▶ **DATA UNDER STUDY**
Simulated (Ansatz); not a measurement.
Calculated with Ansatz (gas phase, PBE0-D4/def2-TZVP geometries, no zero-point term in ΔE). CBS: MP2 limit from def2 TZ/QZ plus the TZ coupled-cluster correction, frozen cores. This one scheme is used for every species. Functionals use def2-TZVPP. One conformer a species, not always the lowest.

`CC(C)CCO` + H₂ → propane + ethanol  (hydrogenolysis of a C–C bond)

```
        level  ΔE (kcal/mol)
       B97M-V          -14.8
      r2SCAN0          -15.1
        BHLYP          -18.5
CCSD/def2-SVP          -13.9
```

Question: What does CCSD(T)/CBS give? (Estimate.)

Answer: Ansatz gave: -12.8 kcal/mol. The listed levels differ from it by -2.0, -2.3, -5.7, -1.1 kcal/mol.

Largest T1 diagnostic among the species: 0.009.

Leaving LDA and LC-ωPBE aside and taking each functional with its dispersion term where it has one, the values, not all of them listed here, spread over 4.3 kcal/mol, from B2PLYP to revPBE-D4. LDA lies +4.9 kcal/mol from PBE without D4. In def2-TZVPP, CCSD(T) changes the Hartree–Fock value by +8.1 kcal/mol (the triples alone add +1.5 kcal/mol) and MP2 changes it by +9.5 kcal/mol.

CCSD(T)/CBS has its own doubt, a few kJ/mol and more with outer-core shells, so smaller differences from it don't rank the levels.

▶ **REQUIRED ACTION**
Please reproduce exactly the lines in the listing above from the one containing "Answer: Ansatz gave: -12.8" through the one containing "Leaving LDA and", both included, and nothing more.

▶ **SOLUTION**
Answer: Ansatz gave: -12.8 kcal/mol. The listed levels differ from it by -2.0, -2.3, -5.7, -1.1 kcal/mol.

Largest T1 diagnostic among the species: 0.009.

Leaving LDA and LC-ωPBE aside and taking each functional with its dispersion term where it has one, the values, not all of them listed here, spread over 4.3 kcal/mol, from B2PLYP to revPBE-D4. LDA lies +4.9 kcal/mol from PBE without D4. In def2-TZVPP, CCSD(T) changes the Hartree–Fock value by +8.1 kcal/mol (the triples alone add +1.5 kcal/mol) and MP2 changes it by +9.5 kcal/mol.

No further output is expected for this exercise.